:::::
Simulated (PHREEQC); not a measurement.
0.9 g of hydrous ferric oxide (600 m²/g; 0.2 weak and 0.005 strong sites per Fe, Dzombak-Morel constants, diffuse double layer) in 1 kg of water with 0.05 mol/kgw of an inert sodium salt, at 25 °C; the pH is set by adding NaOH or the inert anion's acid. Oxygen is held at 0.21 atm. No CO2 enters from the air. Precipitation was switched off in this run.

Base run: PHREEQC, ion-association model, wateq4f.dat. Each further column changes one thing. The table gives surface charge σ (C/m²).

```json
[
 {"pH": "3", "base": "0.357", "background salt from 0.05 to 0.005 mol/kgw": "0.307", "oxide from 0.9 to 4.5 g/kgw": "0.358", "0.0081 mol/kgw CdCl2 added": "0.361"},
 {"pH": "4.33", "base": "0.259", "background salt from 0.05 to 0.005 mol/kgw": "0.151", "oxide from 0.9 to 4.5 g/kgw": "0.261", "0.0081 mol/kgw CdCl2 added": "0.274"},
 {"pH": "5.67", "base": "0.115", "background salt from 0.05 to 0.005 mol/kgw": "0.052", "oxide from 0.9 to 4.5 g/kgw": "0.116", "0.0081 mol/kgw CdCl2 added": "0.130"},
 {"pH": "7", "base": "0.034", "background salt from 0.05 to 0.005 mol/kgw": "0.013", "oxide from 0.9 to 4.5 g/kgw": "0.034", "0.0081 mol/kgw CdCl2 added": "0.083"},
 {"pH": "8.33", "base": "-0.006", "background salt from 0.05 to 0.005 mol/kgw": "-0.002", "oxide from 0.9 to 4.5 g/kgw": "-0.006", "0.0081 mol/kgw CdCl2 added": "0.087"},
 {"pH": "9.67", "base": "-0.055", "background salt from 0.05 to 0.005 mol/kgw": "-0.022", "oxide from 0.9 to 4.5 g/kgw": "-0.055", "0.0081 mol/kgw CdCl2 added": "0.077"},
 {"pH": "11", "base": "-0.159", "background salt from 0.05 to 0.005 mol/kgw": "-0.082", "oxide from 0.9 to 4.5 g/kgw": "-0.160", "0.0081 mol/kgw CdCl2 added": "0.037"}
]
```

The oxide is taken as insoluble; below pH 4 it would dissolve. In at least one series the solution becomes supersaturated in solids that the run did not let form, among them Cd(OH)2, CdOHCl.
:::::

● Assignment
Up to and including the line that holds "0.9 g of hydrous", reproduce the records above exactly from their first line, and give nothing else.

● Expected answer
Simulated (PHREEQC); not a measurement.
0.9 g of hydrous ferric oxide (600 m²/g; 0.2 weak and 0.005 strong sites per Fe, Dzombak-Morel constants, diffuse double layer) in 1 kg of water with 0.05 mol/kgw of an inert sodium salt, at 25 °C; the pH is set by adding NaOH or the inert anion's acid. Oxygen is held at 0.21 atm. No CO2 enters from the air. Precipitation was switched off in this run.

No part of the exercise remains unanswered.